'''
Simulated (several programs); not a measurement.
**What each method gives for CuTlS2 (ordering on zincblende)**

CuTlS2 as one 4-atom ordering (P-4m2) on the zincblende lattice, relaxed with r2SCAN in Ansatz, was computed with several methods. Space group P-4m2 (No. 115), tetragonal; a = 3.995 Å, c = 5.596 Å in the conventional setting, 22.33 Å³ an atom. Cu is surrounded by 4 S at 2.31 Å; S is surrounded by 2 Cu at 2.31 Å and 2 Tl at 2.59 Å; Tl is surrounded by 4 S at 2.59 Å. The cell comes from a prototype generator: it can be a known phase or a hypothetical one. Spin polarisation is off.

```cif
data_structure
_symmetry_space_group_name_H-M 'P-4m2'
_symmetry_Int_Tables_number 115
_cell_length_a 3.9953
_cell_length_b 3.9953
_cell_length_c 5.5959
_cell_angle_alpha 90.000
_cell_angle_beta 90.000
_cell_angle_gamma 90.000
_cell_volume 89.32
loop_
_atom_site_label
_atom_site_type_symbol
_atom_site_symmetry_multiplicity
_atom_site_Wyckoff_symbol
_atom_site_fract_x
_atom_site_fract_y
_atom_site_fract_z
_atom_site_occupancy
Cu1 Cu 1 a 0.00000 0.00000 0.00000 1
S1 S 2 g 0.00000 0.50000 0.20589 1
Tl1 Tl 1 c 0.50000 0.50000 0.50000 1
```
'''

■ WORK INSTRUCTION ■
Print the whole listing exactly as it is.

■ RESULT ■
Simulated (several programs); not a measurement.
**What each method gives for CuTlS2 (ordering on zincblende)**

CuTlS2 as one 4-atom ordering (P-4m2) on the zincblende lattice, relaxed with r2SCAN in Ansatz, was computed with several methods. Space group P-4m2 (No. 115), tetragonal; a = 3.995 Å, c = 5.596 Å in the conventional setting, 22.33 Å³ an atom. Cu is surrounded by 4 S at 2.31 Å; S is surrounded by 2 Cu at 2.31 Å and 2 Tl at 2.59 Å; Tl is surrounded by 4 S at 2.59 Å. The cell comes from a prototype generator: it can be a known phase or a hypothetical one. Spin polarisation is off.

```cif
data_structure
_symmetry_space_group_name_H-M 'P-4m2'
_symmetry_Int_Tables_number 115
_cell_length_a 3.9953
_cell_length_b 3.9953
_cell_length_c 5.5959
_cell_angle_alpha 90.000
_cell_angle_beta 90.000
_cell_angle_gamma 90.000
_cell_volume 89.32
loop_
_atom_site_label
_atom_site_type_symbol
_atom_site_symmetry_multiplicity
_atom_site_Wyckoff_symbol
_atom_site_fract_x
_atom_site_fract_y
_atom_site_fract_z
_atom_site_occupancy
Cu1 Cu 1 a 0.00000 0.00000 0.00000 1
S1 S 2 g 0.00000 0.50000 0.20589 1
Tl1 Tl 1 c 0.50000 0.50000 0.50000 1
```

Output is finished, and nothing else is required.